▬▬▬
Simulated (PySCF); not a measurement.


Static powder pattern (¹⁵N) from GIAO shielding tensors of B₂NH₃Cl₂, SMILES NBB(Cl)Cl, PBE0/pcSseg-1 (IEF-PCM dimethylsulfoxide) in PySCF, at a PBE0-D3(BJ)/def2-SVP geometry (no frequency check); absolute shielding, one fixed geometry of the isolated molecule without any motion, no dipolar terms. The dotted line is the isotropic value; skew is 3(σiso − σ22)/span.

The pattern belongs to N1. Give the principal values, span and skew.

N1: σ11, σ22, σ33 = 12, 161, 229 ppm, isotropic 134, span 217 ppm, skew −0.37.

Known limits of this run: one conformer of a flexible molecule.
▬▬▬

* WORK ORDER
For this exercise, give the entries above again with no difference at all.

* ANSWER SPACE
Simulated (PySCF); not a measurement.


Static powder pattern (¹⁵N) from GIAO shielding tensors of B₂NH₃Cl₂, SMILES NBB(Cl)Cl, PBE0/pcSseg-1 (IEF-PCM dimethylsulfoxide) in PySCF, at a PBE0-D3(BJ)/def2-SVP geometry (no frequency check); absolute shielding, one fixed geometry of the isolated molecule without any motion, no dipolar terms. The dotted line is the isotropic value; skew is 3(σiso − σ22)/span.

The pattern belongs to N1. Give the principal values, span and skew.

N1: σ11, σ22, σ33 = 12, 161, 229 ppm, isotropic 134, span 217 ppm, skew −0.37.

Known limits of this run: one conformer of a flexible molecule.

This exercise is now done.